ACTIVITY » Word-for-word transcription is needed for all of the entries.

##### DATA UNDER STUDY
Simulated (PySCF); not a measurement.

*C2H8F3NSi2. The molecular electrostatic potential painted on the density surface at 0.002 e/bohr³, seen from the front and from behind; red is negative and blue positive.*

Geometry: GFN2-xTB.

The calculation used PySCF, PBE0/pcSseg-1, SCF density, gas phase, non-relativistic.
##########

WRITTEN SOLUTION »
Simulated (PySCF); not a measurement.

*C2H8F3NSi2. The molecular electrostatic potential painted on the density surface at 0.002 e/bohr³, seen from the front and from behind; red is negative and blue positive.*

Geometry: GFN2-xTB.

The calculation used PySCF, PBE0/pcSseg-1, SCF density, gas phase, non-relativistic.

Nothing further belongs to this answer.